*** SUPPLIED ENTRIES
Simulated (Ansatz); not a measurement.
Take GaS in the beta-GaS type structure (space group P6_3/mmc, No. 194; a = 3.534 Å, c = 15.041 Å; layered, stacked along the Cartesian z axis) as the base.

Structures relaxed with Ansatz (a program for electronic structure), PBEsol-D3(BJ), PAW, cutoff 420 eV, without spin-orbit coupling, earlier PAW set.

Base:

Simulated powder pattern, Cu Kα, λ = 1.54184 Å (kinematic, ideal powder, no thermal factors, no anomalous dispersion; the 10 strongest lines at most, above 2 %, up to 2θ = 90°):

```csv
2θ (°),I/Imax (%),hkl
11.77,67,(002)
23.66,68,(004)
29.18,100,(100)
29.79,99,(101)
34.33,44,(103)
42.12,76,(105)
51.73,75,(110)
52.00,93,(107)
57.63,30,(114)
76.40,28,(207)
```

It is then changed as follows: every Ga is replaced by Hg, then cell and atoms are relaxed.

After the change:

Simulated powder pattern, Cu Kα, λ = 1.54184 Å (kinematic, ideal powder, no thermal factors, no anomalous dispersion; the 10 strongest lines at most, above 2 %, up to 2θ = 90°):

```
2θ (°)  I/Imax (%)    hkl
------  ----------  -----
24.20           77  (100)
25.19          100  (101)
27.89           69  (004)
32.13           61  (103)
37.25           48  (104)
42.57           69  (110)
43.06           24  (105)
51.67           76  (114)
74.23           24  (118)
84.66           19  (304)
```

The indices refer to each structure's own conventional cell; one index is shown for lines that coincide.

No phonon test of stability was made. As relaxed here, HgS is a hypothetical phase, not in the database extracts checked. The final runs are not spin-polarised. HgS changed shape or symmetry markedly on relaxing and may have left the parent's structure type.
******

→ **ASSIGNMENT**: Return exactly, please, the lines of the material from the first one down to and including the line where "Structures relaxed with" appears.

→ **WRITTEN REPLY**:
Simulated (Ansatz); not a measurement.
Take GaS in the beta-GaS type structure (space group P6_3/mmc, No. 194; a = 3.534 Å, c = 15.041 Å; layered, stacked along the Cartesian z axis) as the base.

Structures relaxed with Ansatz (a program for electronic structure), PBEsol-D3(BJ), PAW, cutoff 420 eV, without spin-orbit coupling, earlier PAW set.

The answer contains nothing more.